[Start of section]

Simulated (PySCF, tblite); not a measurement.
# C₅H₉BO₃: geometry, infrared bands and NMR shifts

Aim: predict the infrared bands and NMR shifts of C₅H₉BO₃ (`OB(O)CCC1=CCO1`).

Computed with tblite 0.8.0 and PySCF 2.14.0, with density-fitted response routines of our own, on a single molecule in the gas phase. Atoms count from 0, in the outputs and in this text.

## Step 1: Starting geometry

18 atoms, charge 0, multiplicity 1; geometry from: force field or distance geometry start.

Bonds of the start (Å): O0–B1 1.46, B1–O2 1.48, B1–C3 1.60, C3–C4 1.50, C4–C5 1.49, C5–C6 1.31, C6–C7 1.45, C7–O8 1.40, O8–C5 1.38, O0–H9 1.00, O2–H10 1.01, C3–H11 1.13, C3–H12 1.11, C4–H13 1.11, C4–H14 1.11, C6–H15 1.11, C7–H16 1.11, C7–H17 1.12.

[End of section]

*REQUIRED ACTION*
The data above should be reproduced in full and exactly.

*WRITTEN REPLY*
Simulated (PySCF, tblite); not a measurement.
# C₅H₉BO₃: geometry, infrared bands and NMR shifts

Aim: predict the infrared bands and NMR shifts of C₅H₉BO₃ (`OB(O)CCC1=CCO1`).

Computed with tblite 0.8.0 and PySCF 2.14.0, with density-fitted response routines of our own, on a single molecule in the gas phase. Atoms count from 0, in the outputs and in this text.

## Step 1: Starting geometry

18 atoms, charge 0, multiplicity 1; geometry from: force field or distance geometry start.

Bonds of the start (Å): O0–B1 1.46, B1–O2 1.48, B1–C3 1.60, C3–C4 1.50, C4–C5 1.49, C5–C6 1.31, C6–C7 1.45, C7–O8 1.40, O8–C5 1.38, O0–H9 1.00, O2–H10 1.01, C3–H11 1.13, C3–H12 1.11, C4–H13 1.11, C4–H14 1.11, C6–H15 1.11, C7–H16 1.11, C7–H17 1.12.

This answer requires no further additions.